SUPPLIED MATERIAL START

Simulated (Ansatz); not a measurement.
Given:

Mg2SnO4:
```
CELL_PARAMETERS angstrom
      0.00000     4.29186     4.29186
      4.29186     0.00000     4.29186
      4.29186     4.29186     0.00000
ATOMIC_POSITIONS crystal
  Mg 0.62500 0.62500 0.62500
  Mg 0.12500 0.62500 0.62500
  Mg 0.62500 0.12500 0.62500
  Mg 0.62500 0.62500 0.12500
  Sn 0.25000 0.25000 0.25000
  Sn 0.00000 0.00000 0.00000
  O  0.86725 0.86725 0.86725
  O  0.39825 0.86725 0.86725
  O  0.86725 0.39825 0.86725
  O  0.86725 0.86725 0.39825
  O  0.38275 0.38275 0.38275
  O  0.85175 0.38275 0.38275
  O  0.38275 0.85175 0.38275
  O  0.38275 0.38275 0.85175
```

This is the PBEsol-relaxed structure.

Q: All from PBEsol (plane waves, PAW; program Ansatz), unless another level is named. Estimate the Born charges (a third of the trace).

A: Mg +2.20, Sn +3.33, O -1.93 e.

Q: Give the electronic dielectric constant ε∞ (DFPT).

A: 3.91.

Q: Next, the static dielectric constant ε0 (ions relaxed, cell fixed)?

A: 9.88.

SUPPLIED MATERIAL END

(ASSIGNED TASK) Scan the lines above for "Q: Give the" and for "Q: Next, the". Repeat exactly the line holding each of them and every line in between.

(YOUR SOLUTION)
Q: Give the electronic dielectric constant ε∞ (DFPT).

A: 3.91.

Q: Next, the static dielectric constant ε0 (ions relaxed, cell fixed)?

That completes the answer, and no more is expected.